§ Work item: Only one stretch of the records below is wanted: the lines from the one holding "29.809 | -4.21 |" through the one holding "Solution. P = (3/2)B₀(x^(7/2)". Return it exactly, both ends included.

§ Listed entries:
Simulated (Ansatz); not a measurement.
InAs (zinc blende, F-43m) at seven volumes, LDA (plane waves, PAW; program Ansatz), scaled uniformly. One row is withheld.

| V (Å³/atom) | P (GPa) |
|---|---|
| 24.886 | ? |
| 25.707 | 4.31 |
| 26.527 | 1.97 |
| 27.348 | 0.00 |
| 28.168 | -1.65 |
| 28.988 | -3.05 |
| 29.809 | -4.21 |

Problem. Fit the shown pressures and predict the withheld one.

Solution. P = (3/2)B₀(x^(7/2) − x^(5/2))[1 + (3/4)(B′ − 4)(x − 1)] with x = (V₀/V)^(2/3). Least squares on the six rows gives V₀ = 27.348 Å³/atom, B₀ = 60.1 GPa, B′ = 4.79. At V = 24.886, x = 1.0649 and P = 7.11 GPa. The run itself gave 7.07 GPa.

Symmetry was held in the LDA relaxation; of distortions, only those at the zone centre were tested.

§ Task output:
| 29.809 | -4.21 |

Problem. Fit the shown pressures and predict the withheld one.

Solution. P = (3/2)B₀(x^(7/2) − x^(5/2))[1 + (3/4)(B′ − 4)(x − 1)] with x = (V₀/V)^(2/3). Least squares on the six rows gives V₀ = 27.348 Å³/atom, B₀ = 60.1 GPa, B′ = 4.79. At V = 24.886, x = 1.0649 and P = 7.11 GPa. The run itself gave 7.07 GPa.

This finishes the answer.